################

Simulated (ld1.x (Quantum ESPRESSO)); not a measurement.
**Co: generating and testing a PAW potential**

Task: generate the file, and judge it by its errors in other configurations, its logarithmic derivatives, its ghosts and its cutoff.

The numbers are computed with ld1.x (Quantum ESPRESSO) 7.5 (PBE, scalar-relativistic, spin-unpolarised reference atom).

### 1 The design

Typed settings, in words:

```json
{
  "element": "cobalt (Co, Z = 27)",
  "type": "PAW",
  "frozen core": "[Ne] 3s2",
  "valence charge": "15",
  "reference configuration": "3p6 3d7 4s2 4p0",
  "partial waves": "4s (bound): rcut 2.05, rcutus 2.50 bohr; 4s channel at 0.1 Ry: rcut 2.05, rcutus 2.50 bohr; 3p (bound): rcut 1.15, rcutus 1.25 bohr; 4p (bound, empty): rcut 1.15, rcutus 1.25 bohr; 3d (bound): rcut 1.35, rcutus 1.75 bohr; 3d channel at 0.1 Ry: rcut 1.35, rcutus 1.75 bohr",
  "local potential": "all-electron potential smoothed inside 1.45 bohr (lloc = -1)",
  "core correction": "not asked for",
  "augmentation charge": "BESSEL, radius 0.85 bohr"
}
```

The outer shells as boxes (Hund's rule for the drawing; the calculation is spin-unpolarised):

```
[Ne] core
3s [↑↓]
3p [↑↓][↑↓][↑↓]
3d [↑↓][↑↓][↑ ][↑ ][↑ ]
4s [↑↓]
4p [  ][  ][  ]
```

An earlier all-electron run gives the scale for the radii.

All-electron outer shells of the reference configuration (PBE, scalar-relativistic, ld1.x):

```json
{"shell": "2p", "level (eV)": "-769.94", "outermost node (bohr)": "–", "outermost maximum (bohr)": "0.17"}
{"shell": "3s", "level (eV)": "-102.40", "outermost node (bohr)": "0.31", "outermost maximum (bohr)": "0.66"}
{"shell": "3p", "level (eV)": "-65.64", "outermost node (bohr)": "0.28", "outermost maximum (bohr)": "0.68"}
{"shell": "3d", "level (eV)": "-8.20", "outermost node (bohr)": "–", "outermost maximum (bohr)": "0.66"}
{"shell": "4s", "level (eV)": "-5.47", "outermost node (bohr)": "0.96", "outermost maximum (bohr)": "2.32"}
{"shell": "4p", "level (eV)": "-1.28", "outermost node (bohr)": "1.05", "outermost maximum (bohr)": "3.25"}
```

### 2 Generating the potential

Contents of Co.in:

################

◆ **Task item**
Start at the first line of the entries above. Set down each line exactly through the one with "### 2 Generating the potential", and stop there.

◆ **Your response**
Simulated (ld1.x (Quantum ESPRESSO)); not a measurement.
**Co: generating and testing a PAW potential**

Task: generate the file, and judge it by its errors in other configurations, its logarithmic derivatives, its ghosts and its cutoff.

The numbers are computed with ld1.x (Quantum ESPRESSO) 7.5 (PBE, scalar-relativistic, spin-unpolarised reference atom).

### 1 The design

Typed settings, in words:

```json
{
  "element": "cobalt (Co, Z = 27)",
  "type": "PAW",
  "frozen core": "[Ne] 3s2",
  "valence charge": "15",
  "reference configuration": "3p6 3d7 4s2 4p0",
  "partial waves": "4s (bound): rcut 2.05, rcutus 2.50 bohr; 4s channel at 0.1 Ry: rcut 2.05, rcutus 2.50 bohr; 3p (bound): rcut 1.15, rcutus 1.25 bohr; 4p (bound, empty): rcut 1.15, rcutus 1.25 bohr; 3d (bound): rcut 1.35, rcutus 1.75 bohr; 3d channel at 0.1 Ry: rcut 1.35, rcutus 1.75 bohr",
  "local potential": "all-electron potential smoothed inside 1.45 bohr (lloc = -1)",
  "core correction": "not asked for",
  "augmentation charge": "BESSEL, radius 0.85 bohr"
}
```

The outer shells as boxes (Hund's rule for the drawing; the calculation is spin-unpolarised):

```
[Ne] core
3s [↑↓]
3p [↑↓][↑↓][↑↓]
3d [↑↓][↑↓][↑ ][↑ ][↑ ]
4s [↑↓]
4p [  ][  ][  ]
```

An earlier all-electron run gives the scale for the radii.

All-electron outer shells of the reference configuration (PBE, scalar-relativistic, ld1.x):

```json
{"shell": "2p", "level (eV)": "-769.94", "outermost node (bohr)": "–", "outermost maximum (bohr)": "0.17"}
{"shell": "3s", "level (eV)": "-102.40", "outermost node (bohr)": "0.31", "outermost maximum (bohr)": "0.66"}
{"shell": "3p", "level (eV)": "-65.64", "outermost node (bohr)": "0.28", "outermost maximum (bohr)": "0.68"}
{"shell": "3d", "level (eV)": "-8.20", "outermost node (bohr)": "–", "outermost maximum (bohr)": "0.66"}
{"shell": "4s", "level (eV)": "-5.47", "outermost node (bohr)": "0.96", "outermost maximum (bohr)": "2.32"}
{"shell": "4p", "level (eV)": "-1.28", "outermost node (bohr)": "1.05", "outermost maximum (bohr)": "3.25"}
```

### 2 Generating the potential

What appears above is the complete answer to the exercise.